• **REQUIRED ACTION**
Transcribe the listing below in its entirety.

════════════════
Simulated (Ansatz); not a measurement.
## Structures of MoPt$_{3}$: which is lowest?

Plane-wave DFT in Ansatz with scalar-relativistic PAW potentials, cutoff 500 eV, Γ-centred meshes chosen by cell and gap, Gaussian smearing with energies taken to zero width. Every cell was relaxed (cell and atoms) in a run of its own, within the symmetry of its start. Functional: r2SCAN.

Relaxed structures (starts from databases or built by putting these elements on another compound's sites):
════════════════

• **PROBLEM SOLUTION**
Simulated (Ansatz); not a measurement.
## Structures of MoPt$_{3}$: which is lowest?

Plane-wave DFT in Ansatz with scalar-relativistic PAW potentials, cutoff 500 eV, Γ-centred meshes chosen by cell and gap, Gaussian smearing with energies taken to zero width. Every cell was relaxed (cell and atoms) in a run of its own, within the symmetry of its start. Functional: r2SCAN.

Relaxed structures (starts from databases or built by putting these elements on another compound's sites):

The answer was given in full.